Brief: What is needed is an exact retyping of the records below, from the first line through the line that contains "Theory: Ansatz 0.2.0, RKS".

╔══

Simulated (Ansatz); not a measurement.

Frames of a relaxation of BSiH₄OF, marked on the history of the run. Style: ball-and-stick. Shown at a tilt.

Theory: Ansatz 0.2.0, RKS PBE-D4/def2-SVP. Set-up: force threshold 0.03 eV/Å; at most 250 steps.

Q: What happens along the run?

╚══

Response area:
Simulated (Ansatz); not a measurement.

Frames of a relaxation of BSiH₄OF, marked on the history of the run. Style: ball-and-stick. Shown at a tilt.

Theory: Ansatz 0.2.0, RKS PBE-D4/def2-SVP. Set-up: force threshold 0.03 eV/Å; at most 250 steps.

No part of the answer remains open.